ACTION ITEM
Send back exactly the lines from the opening line of the records below through the one with "### What range".

DATA UNDER STUDY
----------------
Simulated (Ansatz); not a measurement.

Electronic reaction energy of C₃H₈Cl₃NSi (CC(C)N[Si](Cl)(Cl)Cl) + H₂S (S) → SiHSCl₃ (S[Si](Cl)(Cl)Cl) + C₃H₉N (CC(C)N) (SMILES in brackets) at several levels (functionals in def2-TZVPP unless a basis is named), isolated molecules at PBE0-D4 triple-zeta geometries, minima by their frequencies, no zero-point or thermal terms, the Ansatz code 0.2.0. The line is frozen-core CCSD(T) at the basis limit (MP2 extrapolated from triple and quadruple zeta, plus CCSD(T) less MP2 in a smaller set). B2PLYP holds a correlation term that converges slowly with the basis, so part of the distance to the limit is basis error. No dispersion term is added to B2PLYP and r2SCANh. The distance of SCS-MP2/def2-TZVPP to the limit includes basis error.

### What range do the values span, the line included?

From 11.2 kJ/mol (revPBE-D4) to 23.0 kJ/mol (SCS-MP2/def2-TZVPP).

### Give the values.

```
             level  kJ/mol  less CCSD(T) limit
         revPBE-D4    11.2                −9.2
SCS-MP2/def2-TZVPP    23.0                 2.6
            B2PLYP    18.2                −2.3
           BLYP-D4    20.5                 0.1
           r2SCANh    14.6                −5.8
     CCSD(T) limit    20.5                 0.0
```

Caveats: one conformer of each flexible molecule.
----------------

WRITTEN ANSWER
Simulated (Ansatz); not a measurement.

Electronic reaction energy of C₃H₈Cl₃NSi (CC(C)N[Si](Cl)(Cl)Cl) + H₂S (S) → SiHSCl₃ (S[Si](Cl)(Cl)Cl) + C₃H₉N (CC(C)N) (SMILES in brackets) at several levels (functionals in def2-TZVPP unless a basis is named), isolated molecules at PBE0-D4 triple-zeta geometries, minima by their frequencies, no zero-point or thermal terms, the Ansatz code 0.2.0. The line is frozen-core CCSD(T) at the basis limit (MP2 extrapolated from triple and quadruple zeta, plus CCSD(T) less MP2 in a smaller set). B2PLYP holds a correlation term that converges slowly with the basis, so part of the distance to the limit is basis error. No dispersion term is added to B2PLYP and r2SCANh. The distance of SCS-MP2/def2-TZVPP to the limit includes basis error.

### What range do the values span, the line included?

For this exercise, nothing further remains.